Provided material:
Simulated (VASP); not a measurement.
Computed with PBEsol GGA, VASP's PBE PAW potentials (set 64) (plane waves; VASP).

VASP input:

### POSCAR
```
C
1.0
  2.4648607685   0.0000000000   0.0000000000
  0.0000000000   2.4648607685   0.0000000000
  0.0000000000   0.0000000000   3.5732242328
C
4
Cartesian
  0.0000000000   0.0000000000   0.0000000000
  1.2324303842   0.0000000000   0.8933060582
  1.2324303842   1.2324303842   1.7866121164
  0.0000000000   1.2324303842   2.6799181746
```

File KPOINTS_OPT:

Work item: Repeat each line of the data exactly, missing none.

Problem solution:
Simulated (VASP); not a measurement.
Computed with PBEsol GGA, VASP's PBE PAW potentials (set 64) (plane waves; VASP).

VASP input:

### POSCAR
```
C
1.0
  2.4648607685   0.0000000000   0.0000000000
  0.0000000000   2.4648607685   0.0000000000
  0.0000000000   0.0000000000   3.5732242328
C
4
Cartesian
  0.0000000000   0.0000000000   0.0000000000
  1.2324303842   0.0000000000   0.8933060582
  1.2324303842   1.2324303842   1.7866121164
  0.0000000000   1.2324303842   2.6799181746
```

File KPOINTS_OPT:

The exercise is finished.